* **Work request**: From the first line to the last, write out the material exactly.

______________________________

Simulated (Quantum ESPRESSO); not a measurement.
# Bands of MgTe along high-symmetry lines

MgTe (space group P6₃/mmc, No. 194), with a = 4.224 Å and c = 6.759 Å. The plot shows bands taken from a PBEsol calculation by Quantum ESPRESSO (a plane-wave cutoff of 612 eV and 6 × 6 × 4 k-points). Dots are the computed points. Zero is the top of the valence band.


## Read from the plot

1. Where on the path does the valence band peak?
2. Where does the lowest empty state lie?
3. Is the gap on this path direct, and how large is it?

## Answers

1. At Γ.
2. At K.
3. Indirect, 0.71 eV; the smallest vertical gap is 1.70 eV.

______________________________

* **Response box**:
Simulated (Quantum ESPRESSO); not a measurement.
# Bands of MgTe along high-symmetry lines

MgTe (space group P6₃/mmc, No. 194), with a = 4.224 Å and c = 6.759 Å. The plot shows bands taken from a PBEsol calculation by Quantum ESPRESSO (a plane-wave cutoff of 612 eV and 6 × 6 × 4 k-points). Dots are the computed points. Zero is the top of the valence band.


## Read from the plot

1. Where on the path does the valence band peak?
2. Where does the lowest empty state lie?
3. Is the gap on this path direct, and how large is it?

## Answers

1. At Γ.
2. At K.
3. Indirect, 0.71 eV; the smallest vertical gap is 1.70 eV.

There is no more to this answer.